=== RECORDS SUPPLIED ===
--- START ---
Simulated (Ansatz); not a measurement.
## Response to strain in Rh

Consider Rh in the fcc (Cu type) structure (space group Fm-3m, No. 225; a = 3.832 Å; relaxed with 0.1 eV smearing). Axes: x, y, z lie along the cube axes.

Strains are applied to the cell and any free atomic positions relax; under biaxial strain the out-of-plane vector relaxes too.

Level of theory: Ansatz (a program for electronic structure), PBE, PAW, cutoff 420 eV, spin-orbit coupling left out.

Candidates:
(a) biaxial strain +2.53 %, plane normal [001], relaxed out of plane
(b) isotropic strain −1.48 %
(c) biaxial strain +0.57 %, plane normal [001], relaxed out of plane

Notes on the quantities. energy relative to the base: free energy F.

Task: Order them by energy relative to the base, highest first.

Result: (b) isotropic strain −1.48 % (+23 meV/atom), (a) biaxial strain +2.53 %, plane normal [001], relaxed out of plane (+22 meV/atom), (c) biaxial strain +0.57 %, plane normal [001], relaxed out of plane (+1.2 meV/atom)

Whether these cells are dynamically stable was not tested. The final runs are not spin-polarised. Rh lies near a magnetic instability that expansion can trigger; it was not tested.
--- END ---

=== WORK REQUEST ===
When the line containing "Strains are applied" is reached, include it and stop. Until then, output each line of the entries exactly as given, starting from the first.

=== SOLUTION ===
Simulated (Ansatz); not a measurement.
## Response to strain in Rh

Consider Rh in the fcc (Cu type) structure (space group Fm-3m, No. 225; a = 3.832 Å; relaxed with 0.1 eV smearing). Axes: x, y, z lie along the cube axes.

Strains are applied to the cell and any free atomic positions relax; under biaxial strain the out-of-plane vector relaxes too.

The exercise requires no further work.